## Extracted records
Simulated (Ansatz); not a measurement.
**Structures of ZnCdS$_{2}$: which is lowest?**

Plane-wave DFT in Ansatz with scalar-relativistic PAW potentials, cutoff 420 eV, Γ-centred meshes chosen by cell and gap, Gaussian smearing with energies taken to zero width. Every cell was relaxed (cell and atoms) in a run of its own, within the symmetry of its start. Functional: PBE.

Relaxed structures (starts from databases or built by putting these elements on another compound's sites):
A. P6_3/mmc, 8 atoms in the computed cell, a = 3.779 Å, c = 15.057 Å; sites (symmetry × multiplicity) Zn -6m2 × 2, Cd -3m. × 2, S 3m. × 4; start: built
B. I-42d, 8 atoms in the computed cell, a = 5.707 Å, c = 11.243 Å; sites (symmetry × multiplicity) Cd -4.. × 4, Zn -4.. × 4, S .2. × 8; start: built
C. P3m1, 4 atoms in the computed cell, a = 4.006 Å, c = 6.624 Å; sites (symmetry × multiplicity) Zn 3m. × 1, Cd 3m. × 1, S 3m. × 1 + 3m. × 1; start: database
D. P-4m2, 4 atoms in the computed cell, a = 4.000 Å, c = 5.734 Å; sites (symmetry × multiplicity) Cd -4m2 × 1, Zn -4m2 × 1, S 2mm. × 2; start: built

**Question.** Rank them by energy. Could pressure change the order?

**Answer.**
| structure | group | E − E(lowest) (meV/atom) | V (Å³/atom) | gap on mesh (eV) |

## Action item
Quote exactly the opening line of the material above and every line after it, up to and including the line that contains "Plane-wave DFT in".

## Exercise response
Simulated (Ansatz); not a measurement.
**Structures of ZnCdS$_{2}$: which is lowest?**

Plane-wave DFT in Ansatz with scalar-relativistic PAW potentials, cutoff 420 eV, Γ-centred meshes chosen by cell and gap, Gaussian smearing with energies taken to zero width. Every cell was relaxed (cell and atoms) in a run of its own, within the symmetry of its start. Functional: PBE.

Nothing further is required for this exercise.